* Extracted records:
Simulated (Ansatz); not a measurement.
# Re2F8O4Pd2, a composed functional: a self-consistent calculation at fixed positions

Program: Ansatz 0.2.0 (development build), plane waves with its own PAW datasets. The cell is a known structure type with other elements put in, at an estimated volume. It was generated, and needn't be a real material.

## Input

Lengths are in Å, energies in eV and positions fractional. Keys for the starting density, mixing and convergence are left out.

* Work item: Could all of the entries be retyped word for word?

* Result:
Simulated (Ansatz); not a measurement.
# Re2F8O4Pd2, a composed functional: a self-consistent calculation at fixed positions

Program: Ansatz 0.2.0 (development build), plane waves with its own PAW datasets. The cell is a known structure type with other elements put in, at an estimated volume. It was generated, and needn't be a real material.

## Input

Lengths are in Å, energies in eV and positions fractional. Keys for the starting density, mixing and convergence are left out.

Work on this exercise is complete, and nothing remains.